— RECORDS PROVIDED —
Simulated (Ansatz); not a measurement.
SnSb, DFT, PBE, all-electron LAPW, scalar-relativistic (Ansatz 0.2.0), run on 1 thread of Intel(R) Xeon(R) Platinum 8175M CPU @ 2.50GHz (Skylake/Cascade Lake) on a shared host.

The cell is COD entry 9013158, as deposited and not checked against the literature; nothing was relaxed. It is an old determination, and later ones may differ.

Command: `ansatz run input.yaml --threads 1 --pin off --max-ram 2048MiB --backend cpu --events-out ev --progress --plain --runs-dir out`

— ACTIVITY —
Exactly as they are written, print the entries again.

— RESPONSE AREA —
Simulated (Ansatz); not a measurement.
SnSb, DFT, PBE, all-electron LAPW, scalar-relativistic (Ansatz 0.2.0), run on 1 thread of Intel(R) Xeon(R) Platinum 8175M CPU @ 2.50GHz (Skylake/Cascade Lake) on a shared host.

The cell is COD entry 9013158, as deposited and not checked against the literature; nothing was relaxed. It is an old determination, and later ones may differ.

Command: `ansatz run input.yaml --threads 1 --pin off --max-ram 2048MiB --backend cpu --events-out ev --progress --plain --runs-dir out`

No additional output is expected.